**Assignment**
Reproduce all entries word for word.

[[ Given information open ]]
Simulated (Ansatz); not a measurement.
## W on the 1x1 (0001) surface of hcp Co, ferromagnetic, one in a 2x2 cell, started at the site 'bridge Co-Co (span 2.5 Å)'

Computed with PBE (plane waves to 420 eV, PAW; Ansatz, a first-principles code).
[[ Given information closed ]]

**Exercise answer**
Simulated (Ansatz); not a measurement.
## W on the 1x1 (0001) surface of hcp Co, ferromagnetic, one in a 2x2 cell, started at the site 'bridge Co-Co (span 2.5 Å)'

Computed with PBE (plane waves to 420 eV, PAW; Ansatz, a first-principles code).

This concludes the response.